▸ DATA EXTRACT
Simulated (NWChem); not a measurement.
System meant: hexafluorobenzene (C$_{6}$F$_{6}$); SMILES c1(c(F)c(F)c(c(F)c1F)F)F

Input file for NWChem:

▸ ACTION ITEM
Return all of the material above exactly as it stands.

▸ WRITTEN REPLY
Simulated (NWChem); not a measurement.
System meant: hexafluorobenzene (C$_{6}$F$_{6}$); SMILES c1(c(F)c(F)c(c(F)c1F)F)F

Input file for NWChem:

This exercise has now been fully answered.